Record set:
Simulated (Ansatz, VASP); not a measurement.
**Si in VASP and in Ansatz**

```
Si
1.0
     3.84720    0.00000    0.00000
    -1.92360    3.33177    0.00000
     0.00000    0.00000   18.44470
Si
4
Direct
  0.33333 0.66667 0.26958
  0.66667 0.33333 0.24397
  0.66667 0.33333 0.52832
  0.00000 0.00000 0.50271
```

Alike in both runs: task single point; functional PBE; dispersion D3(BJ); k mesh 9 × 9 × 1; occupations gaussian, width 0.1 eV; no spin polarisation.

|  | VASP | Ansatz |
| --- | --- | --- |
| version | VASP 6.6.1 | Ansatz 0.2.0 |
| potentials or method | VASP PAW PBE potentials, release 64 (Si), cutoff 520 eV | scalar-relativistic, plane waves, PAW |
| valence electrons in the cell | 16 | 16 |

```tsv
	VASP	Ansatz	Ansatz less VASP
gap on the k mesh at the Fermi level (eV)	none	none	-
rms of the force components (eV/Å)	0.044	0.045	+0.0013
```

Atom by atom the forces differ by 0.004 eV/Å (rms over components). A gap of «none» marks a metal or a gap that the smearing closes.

Work instruction:
Within the material above, transcribe exactly the lines that run from the line holding "Alike in both" through the line holding "Ansatz 0.2.0 |".

Response box:
Alike in both runs: task single point; functional PBE; dispersion D3(BJ); k mesh 9 × 9 × 1; occupations gaussian, width 0.1 eV; no spin polarisation.

|  | VASP | Ansatz |
| --- | --- | --- |
| version | VASP 6.6.1 | Ansatz 0.2.0 |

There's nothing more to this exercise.